Output the data below line for line, exactly, up to and including the line where "### Step 1. The molecule" appears.

#####
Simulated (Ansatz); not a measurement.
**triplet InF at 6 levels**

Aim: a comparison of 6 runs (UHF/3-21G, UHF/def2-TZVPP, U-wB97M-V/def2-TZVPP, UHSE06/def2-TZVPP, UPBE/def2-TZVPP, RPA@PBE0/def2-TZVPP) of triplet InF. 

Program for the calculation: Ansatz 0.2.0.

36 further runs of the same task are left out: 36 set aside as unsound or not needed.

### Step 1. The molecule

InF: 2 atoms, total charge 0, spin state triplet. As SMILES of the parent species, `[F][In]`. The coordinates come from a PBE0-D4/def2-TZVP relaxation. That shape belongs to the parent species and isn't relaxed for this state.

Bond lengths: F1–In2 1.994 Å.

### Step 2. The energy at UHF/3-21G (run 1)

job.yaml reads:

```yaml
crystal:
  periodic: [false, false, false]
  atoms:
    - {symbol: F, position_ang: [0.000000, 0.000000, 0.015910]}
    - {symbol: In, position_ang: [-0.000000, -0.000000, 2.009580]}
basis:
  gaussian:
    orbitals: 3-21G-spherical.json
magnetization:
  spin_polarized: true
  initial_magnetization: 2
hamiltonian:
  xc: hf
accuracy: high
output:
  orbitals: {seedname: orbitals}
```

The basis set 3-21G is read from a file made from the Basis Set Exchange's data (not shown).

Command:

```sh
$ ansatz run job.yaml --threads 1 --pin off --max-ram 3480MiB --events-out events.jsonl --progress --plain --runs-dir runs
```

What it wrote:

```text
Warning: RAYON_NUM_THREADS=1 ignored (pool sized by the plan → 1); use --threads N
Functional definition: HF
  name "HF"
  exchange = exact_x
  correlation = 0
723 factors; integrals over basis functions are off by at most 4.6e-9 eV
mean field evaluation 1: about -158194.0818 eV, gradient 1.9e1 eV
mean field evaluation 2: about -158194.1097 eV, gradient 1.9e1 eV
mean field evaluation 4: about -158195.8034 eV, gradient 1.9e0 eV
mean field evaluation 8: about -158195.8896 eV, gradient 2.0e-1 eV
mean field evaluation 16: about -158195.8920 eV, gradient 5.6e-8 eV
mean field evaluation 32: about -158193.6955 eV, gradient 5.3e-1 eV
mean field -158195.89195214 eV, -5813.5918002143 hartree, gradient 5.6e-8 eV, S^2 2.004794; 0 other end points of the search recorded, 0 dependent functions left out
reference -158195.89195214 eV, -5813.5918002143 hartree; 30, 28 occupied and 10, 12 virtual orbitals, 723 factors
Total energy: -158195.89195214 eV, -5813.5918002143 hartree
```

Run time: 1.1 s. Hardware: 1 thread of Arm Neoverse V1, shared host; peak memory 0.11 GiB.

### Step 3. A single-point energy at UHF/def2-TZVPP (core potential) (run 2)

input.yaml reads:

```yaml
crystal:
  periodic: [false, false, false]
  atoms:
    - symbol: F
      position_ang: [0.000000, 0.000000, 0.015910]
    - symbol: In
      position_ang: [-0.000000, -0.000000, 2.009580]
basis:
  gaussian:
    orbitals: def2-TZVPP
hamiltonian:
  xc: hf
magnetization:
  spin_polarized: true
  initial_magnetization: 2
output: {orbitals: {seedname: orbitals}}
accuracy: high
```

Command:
#####

→ Written response:
Simulated (Ansatz); not a measurement.
**triplet InF at 6 levels**

Aim: a comparison of 6 runs (UHF/3-21G, UHF/def2-TZVPP, U-wB97M-V/def2-TZVPP, UHSE06/def2-TZVPP, UPBE/def2-TZVPP, RPA@PBE0/def2-TZVPP) of triplet InF. 

Program for the calculation: Ansatz 0.2.0.

36 further runs of the same task are left out: 36 set aside as unsound or not needed.

### Step 1. The molecule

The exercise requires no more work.